• _SUPPLIED RECORDS_:
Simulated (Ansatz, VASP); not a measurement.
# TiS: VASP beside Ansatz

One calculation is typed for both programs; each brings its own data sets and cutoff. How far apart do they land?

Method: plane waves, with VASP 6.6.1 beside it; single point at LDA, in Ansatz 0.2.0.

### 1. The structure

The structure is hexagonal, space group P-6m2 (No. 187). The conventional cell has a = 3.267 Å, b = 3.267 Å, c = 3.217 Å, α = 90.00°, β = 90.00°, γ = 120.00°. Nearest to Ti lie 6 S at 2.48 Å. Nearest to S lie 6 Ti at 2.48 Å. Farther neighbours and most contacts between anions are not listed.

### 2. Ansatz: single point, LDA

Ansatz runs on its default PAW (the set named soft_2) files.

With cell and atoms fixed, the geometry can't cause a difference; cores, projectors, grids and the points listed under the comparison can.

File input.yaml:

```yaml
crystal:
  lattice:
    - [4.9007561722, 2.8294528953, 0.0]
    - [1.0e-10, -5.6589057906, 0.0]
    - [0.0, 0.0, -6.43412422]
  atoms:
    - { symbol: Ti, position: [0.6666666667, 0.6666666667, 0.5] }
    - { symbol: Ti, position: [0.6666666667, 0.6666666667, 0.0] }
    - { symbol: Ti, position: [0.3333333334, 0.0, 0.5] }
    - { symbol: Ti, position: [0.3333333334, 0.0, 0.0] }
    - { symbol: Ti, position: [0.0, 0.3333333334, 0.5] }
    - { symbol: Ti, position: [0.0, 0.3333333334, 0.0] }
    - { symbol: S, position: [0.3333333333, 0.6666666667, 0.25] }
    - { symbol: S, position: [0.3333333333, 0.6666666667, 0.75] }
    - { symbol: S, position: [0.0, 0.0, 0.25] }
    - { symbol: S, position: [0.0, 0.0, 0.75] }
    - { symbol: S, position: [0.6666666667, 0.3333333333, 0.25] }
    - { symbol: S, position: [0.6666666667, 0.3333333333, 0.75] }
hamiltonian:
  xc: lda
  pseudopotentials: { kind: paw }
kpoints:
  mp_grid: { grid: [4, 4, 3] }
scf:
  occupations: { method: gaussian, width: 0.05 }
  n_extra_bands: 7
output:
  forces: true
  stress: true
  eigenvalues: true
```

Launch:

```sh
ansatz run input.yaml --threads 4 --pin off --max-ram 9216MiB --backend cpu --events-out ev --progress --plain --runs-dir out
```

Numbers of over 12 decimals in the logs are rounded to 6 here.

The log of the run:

• _ASSIGNED TASK_: With the first line of the records as the start and the line holding "### 1. The structure" as the end, please copy exactly those lines and no others.

• _WRITTEN SOLUTION_:
Simulated (Ansatz, VASP); not a measurement.
# TiS: VASP beside Ansatz

One calculation is typed for both programs; each brings its own data sets and cutoff. How far apart do they land?

Method: plane waves, with VASP 6.6.1 beside it; single point at LDA, in Ansatz 0.2.0.

### 1. The structure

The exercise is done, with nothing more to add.